Data to examine>
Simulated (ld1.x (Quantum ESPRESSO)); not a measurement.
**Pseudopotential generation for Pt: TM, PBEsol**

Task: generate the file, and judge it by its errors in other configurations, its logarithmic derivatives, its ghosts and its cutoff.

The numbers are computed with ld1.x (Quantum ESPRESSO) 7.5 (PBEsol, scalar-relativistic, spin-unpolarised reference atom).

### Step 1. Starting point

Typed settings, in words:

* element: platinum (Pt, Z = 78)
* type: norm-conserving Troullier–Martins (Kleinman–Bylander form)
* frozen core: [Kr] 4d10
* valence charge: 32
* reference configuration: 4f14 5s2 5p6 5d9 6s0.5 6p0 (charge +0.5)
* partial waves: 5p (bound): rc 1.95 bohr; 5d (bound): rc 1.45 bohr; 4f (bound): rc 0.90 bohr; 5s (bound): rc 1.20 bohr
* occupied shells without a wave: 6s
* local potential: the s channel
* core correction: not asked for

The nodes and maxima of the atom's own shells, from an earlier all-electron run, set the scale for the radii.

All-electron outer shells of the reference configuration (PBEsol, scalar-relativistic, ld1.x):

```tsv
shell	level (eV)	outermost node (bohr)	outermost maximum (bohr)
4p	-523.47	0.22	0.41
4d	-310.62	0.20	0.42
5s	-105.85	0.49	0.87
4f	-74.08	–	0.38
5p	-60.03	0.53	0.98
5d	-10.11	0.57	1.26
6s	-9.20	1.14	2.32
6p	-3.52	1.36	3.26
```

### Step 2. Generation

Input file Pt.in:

Assignment>
Using the data above, restate every record word for word.

Task response>
Simulated (ld1.x (Quantum ESPRESSO)); not a measurement.
**Pseudopotential generation for Pt: TM, PBEsol**

Task: generate the file, and judge it by its errors in other configurations, its logarithmic derivatives, its ghosts and its cutoff.

The numbers are computed with ld1.x (Quantum ESPRESSO) 7.5 (PBEsol, scalar-relativistic, spin-unpolarised reference atom).

### Step 1. Starting point

Typed settings, in words:

* element: platinum (Pt, Z = 78)
* type: norm-conserving Troullier–Martins (Kleinman–Bylander form)
* frozen core: [Kr] 4d10
* valence charge: 32
* reference configuration: 4f14 5s2 5p6 5d9 6s0.5 6p0 (charge +0.5)
* partial waves: 5p (bound): rc 1.95 bohr; 5d (bound): rc 1.45 bohr; 4f (bound): rc 0.90 bohr; 5s (bound): rc 1.20 bohr
* occupied shells without a wave: 6s
* local potential: the s channel
* core correction: not asked for

The nodes and maxima of the atom's own shells, from an earlier all-electron run, set the scale for the radii.

All-electron outer shells of the reference configuration (PBEsol, scalar-relativistic, ld1.x):

```tsv
shell	level (eV)	outermost node (bohr)	outermost maximum (bohr)
4p	-523.47	0.22	0.41
4d	-310.62	0.20	0.42
5s	-105.85	0.49	0.87
4f	-74.08	–	0.38
5p	-60.03	0.53	0.98
5d	-10.11	0.57	1.26
6s	-9.20	1.14	2.32
6p	-3.52	1.36	3.26
```

### Step 2. Generation

Input file Pt.in:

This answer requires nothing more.